_Task item_: Stopping right after the line with "Aim: relax CdGa2Te4", please reproduce the material below exactly from its first line.

_Given data_:
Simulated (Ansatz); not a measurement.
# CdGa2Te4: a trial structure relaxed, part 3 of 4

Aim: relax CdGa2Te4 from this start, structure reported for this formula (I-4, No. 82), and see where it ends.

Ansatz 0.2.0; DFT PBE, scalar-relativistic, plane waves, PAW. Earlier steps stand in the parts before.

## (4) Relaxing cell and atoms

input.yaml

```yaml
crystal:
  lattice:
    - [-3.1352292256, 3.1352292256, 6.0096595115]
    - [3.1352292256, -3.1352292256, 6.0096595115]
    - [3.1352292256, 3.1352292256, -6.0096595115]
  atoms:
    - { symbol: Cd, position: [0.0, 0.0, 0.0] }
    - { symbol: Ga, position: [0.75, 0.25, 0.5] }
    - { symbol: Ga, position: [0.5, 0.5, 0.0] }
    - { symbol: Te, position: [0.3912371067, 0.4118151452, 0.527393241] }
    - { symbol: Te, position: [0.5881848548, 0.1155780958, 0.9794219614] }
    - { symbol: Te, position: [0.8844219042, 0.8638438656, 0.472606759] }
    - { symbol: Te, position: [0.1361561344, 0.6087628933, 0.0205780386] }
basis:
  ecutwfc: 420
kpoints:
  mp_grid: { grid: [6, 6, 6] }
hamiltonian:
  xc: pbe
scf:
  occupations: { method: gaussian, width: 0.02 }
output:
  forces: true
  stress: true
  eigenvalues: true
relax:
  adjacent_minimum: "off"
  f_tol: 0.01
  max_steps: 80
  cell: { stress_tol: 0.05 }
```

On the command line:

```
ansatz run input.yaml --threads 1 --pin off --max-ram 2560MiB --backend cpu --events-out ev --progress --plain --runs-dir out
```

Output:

_Task solution_:
Simulated (Ansatz); not a measurement.
# CdGa2Te4: a trial structure relaxed, part 3 of 4

Aim: relax CdGa2Te4 from this start, structure reported for this formula (I-4, No. 82), and see where it ends.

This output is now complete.